Given entries:
━━━

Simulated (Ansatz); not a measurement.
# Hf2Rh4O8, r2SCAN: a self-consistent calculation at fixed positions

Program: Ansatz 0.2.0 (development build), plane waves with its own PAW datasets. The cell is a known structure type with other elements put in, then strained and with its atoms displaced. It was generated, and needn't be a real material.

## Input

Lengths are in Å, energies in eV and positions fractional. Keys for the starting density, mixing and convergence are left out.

━━━

Required action: All that should appear in the response is the run of lines from the first line of the entries through the line containing "# Hf2Rh4O8, r2SCAN: a", copied exactly.

Expected answer:
Simulated (Ansatz); not a measurement.
# Hf2Rh4O8, r2SCAN: a self-consistent calculation at fixed positions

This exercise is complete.